§ **Records provided**
-- -- --

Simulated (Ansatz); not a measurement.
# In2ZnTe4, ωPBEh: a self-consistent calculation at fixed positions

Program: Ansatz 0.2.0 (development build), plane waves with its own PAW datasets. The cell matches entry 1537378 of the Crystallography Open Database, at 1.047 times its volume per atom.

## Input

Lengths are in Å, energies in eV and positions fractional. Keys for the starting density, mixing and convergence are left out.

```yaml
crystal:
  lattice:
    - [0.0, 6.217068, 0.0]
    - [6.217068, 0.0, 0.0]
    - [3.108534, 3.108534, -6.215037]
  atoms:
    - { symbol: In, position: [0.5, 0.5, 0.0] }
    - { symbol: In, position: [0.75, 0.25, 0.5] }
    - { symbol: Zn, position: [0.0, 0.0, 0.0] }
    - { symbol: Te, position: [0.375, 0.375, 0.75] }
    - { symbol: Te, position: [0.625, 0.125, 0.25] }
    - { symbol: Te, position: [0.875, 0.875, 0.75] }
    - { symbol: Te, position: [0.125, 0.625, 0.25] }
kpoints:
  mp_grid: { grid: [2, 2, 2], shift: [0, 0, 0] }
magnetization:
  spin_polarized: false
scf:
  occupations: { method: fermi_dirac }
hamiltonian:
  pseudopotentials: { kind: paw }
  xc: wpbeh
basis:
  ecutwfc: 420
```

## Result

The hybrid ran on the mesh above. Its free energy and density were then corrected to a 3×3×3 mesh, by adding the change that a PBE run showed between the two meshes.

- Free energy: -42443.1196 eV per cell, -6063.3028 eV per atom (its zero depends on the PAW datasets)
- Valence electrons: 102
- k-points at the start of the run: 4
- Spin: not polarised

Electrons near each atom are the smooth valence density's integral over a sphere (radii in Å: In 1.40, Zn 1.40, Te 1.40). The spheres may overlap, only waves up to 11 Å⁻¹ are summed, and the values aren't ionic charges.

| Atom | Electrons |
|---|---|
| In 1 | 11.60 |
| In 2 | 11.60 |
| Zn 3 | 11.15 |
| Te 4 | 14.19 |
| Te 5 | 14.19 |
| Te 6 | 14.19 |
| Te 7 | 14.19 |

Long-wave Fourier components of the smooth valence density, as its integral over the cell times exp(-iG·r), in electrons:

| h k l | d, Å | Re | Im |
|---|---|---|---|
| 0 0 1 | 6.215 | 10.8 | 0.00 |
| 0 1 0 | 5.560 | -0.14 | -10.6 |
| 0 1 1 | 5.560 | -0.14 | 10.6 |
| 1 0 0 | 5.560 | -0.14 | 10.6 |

-- -- --

§ **Work order**
Find the line with "-0.14 | -10.6 |" in the entries above. Retype it and each line after it, exactly, through the line with "1 | 5.560 | -0.14 | 10.6 |", and stop there.

§ **Expected answer**
| 0 1 0 | 5.560 | -0.14 | -10.6 |
| 0 1 1 | 5.560 | -0.14 | 10.6 |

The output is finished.